---------- Given data
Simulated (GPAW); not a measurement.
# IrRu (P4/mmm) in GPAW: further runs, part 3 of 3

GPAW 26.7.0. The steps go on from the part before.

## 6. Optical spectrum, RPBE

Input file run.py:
--------------------

Work instruction: Copy the records above exactly, beginning at the line that contains "# IrRu (P4/mmm)" and stopping after the line that contains "## 6. Optical spectrum, RPBE".

Response:
# IrRu (P4/mmm) in GPAW: further runs, part 3 of 3

GPAW 26.7.0. The steps go on from the part before.

## 6. Optical spectrum, RPBE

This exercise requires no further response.